GIVEN RECORDS
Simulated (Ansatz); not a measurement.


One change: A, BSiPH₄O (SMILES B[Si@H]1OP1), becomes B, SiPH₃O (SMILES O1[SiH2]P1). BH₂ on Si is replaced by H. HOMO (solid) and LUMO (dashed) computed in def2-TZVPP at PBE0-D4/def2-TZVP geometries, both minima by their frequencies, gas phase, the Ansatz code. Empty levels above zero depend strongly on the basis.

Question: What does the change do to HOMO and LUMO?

WORK REQUEST
Reproduce only this range: the first line of the data above through the line with "One change: A, BSiPH₄O", both included, exactly as written.

TASK ANSWER
Simulated (Ansatz); not a measurement.


One change: A, BSiPH₄O (SMILES B[Si@H]1OP1), becomes B, SiPH₃O (SMILES O1[SiH2]P1). BH₂ on Si is replaced by H. HOMO (solid) and LUMO (dashed) computed in def2-TZVPP at PBE0-D4/def2-TZVP geometries, both minima by their frequencies, gas phase, the Ansatz code. Empty levels above zero depend strongly on the basis.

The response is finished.